■ Extracted material ■
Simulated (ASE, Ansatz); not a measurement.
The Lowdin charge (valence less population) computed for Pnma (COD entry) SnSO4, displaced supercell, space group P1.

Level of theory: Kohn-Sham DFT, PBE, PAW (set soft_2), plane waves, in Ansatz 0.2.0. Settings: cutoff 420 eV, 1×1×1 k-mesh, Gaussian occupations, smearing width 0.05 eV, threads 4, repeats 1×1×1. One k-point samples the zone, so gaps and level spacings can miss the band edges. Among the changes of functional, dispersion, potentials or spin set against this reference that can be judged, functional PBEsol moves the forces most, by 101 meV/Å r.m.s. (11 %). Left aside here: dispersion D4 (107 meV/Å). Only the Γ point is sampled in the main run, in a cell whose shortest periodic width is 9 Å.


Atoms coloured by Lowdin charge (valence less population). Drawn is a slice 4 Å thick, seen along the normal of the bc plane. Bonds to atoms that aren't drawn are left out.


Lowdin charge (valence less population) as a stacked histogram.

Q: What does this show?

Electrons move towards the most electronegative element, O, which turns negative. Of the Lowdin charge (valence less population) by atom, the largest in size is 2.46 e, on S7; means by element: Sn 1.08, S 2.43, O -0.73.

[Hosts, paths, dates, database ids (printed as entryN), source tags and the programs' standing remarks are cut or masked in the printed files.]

■ Work item ■
Could you print every record above exactly as it appears?

■ Response box ■
Simulated (ASE, Ansatz); not a measurement.
The Lowdin charge (valence less population) computed for Pnma (COD entry) SnSO4, displaced supercell, space group P1.

Level of theory: Kohn-Sham DFT, PBE, PAW (set soft_2), plane waves, in Ansatz 0.2.0. Settings: cutoff 420 eV, 1×1×1 k-mesh, Gaussian occupations, smearing width 0.05 eV, threads 4, repeats 1×1×1. One k-point samples the zone, so gaps and level spacings can miss the band edges. Among the changes of functional, dispersion, potentials or spin set against this reference that can be judged, functional PBEsol moves the forces most, by 101 meV/Å r.m.s. (11 %). Left aside here: dispersion D4 (107 meV/Å). Only the Γ point is sampled in the main run, in a cell whose shortest periodic width is 9 Å.


Atoms coloured by Lowdin charge (valence less population). Drawn is a slice 4 Å thick, seen along the normal of the bc plane. Bonds to atoms that aren't drawn are left out.


Lowdin charge (valence less population) as a stacked histogram.

Q: What does this show?

Electrons move towards the most electronegative element, O, which turns negative. Of the Lowdin charge (valence less population) by atom, the largest in size is 2.46 e, on S7; means by element: Sn 1.08, S 2.43, O -0.73.

[Hosts, paths, dates, database ids (printed as entryN), source tags and the programs' standing remarks are cut or masked in the printed files.]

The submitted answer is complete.